§

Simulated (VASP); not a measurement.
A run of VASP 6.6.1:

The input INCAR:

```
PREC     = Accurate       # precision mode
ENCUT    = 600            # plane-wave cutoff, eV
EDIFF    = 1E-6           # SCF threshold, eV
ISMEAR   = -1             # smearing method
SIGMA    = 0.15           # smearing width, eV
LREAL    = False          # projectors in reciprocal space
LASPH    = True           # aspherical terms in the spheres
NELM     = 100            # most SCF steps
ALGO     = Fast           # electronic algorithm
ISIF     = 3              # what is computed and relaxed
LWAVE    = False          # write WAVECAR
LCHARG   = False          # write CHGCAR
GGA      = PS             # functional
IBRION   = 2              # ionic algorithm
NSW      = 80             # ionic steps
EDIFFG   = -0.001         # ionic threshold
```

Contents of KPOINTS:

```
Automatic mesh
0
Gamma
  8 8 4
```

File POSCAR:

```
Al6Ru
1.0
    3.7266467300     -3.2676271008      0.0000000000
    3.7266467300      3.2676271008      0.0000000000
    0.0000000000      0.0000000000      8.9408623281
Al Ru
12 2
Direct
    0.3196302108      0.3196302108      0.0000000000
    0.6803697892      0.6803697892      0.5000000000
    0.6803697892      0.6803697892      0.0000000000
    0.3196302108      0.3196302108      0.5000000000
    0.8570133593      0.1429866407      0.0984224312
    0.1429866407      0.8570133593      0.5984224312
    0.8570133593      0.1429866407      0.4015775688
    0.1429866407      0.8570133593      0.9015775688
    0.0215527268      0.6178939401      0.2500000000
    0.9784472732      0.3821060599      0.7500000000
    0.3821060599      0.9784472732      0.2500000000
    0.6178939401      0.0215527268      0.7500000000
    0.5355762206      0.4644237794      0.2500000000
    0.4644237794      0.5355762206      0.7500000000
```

§

ACTIVITY: What you return must match the data line for line.

WORKED SOLUTION:
Simulated (VASP); not a measurement.
A run of VASP 6.6.1:

The input INCAR:

```
PREC     = Accurate       # precision mode
ENCUT    = 600            # plane-wave cutoff, eV
EDIFF    = 1E-6           # SCF threshold, eV
ISMEAR   = -1             # smearing method
SIGMA    = 0.15           # smearing width, eV
LREAL    = False          # projectors in reciprocal space
LASPH    = True           # aspherical terms in the spheres
NELM     = 100            # most SCF steps
ALGO     = Fast           # electronic algorithm
ISIF     = 3              # what is computed and relaxed
LWAVE    = False          # write WAVECAR
LCHARG   = False          # write CHGCAR
GGA      = PS             # functional
IBRION   = 2              # ionic algorithm
NSW      = 80             # ionic steps
EDIFFG   = -0.001         # ionic threshold
```

Contents of KPOINTS:

```
Automatic mesh
0
Gamma
  8 8 4
```

File POSCAR:

```
Al6Ru
1.0
    3.7266467300     -3.2676271008      0.0000000000
    3.7266467300      3.2676271008      0.0000000000
    0.0000000000      0.0000000000      8.9408623281
Al Ru
12 2
Direct
    0.3196302108      0.3196302108      0.0000000000
    0.6803697892      0.6803697892      0.5000000000
    0.6803697892      0.6803697892      0.0000000000
    0.3196302108      0.3196302108      0.5000000000
    0.8570133593      0.1429866407      0.0984224312
    0.1429866407      0.8570133593      0.5984224312
    0.8570133593      0.1429866407      0.4015775688
    0.1429866407      0.8570133593      0.9015775688
    0.0215527268      0.6178939401      0.2500000000
    0.9784472732      0.3821060599      0.7500000000
    0.3821060599      0.9784472732      0.2500000000
    0.6178939401      0.0215527268      0.7500000000
    0.5355762206      0.4644237794      0.2500000000
    0.4644237794      0.5355762206      0.7500000000
```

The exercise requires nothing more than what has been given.